--- Information Enclosed Below ---

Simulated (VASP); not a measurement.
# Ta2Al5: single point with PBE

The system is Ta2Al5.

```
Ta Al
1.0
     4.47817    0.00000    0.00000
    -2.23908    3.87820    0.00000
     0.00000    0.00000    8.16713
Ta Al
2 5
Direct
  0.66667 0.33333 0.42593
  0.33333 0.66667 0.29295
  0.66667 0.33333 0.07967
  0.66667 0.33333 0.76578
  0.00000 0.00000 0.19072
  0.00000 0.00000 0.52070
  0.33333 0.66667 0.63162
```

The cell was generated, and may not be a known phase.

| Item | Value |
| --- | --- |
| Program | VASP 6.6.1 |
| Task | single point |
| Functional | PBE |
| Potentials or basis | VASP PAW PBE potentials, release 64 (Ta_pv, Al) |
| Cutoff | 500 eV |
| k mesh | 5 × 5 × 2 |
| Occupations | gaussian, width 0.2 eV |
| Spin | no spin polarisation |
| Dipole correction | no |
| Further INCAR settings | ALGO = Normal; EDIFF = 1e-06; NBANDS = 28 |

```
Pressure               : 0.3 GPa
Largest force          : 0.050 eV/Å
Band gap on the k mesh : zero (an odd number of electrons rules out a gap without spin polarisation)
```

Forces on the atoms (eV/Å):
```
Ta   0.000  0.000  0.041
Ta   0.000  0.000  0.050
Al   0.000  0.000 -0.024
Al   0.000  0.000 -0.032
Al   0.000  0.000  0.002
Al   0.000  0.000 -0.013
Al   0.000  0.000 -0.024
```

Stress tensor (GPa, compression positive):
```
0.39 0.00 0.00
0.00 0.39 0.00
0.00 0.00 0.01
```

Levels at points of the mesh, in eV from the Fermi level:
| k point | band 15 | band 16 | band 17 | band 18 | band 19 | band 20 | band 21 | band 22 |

--- End of Enclosed Information ---

> [Exercise] The response must contain every entry, each one identical to the original.

> [Answer area]
Simulated (VASP); not a measurement.
# Ta2Al5: single point with PBE

The system is Ta2Al5.

```
Ta Al
1.0
     4.47817    0.00000    0.00000
    -2.23908    3.87820    0.00000
     0.00000    0.00000    8.16713
Ta Al
2 5
Direct
  0.66667 0.33333 0.42593
  0.33333 0.66667 0.29295
  0.66667 0.33333 0.07967
  0.66667 0.33333 0.76578
  0.00000 0.00000 0.19072
  0.00000 0.00000 0.52070
  0.33333 0.66667 0.63162
```

The cell was generated, and may not be a known phase.

| Item | Value |
| --- | --- |
| Program | VASP 6.6.1 |
| Task | single point |
| Functional | PBE |
| Potentials or basis | VASP PAW PBE potentials, release 64 (Ta_pv, Al) |
| Cutoff | 500 eV |
| k mesh | 5 × 5 × 2 |
| Occupations | gaussian, width 0.2 eV |
| Spin | no spin polarisation |
| Dipole correction | no |
| Further INCAR settings | ALGO = Normal; EDIFF = 1e-06; NBANDS = 28 |

```
Pressure               : 0.3 GPa
Largest force          : 0.050 eV/Å
Band gap on the k mesh : zero (an odd number of electrons rules out a gap without spin polarisation)
```

Forces on the atoms (eV/Å):
```
Ta   0.000  0.000  0.041
Ta   0.000  0.000  0.050
Al   0.000  0.000 -0.024
Al   0.000  0.000 -0.032
Al   0.000  0.000  0.002
Al   0.000  0.000 -0.013
Al   0.000  0.000 -0.024
```

Stress tensor (GPa, compression positive):
```
0.39 0.00 0.00
0.00 0.39 0.00
0.00 0.00 0.01
```

Levels at points of the mesh, in eV from the Fermi level:
| k point | band 15 | band 16 | band 17 | band 18 | band 19 | band 20 | band 21 | band 22 |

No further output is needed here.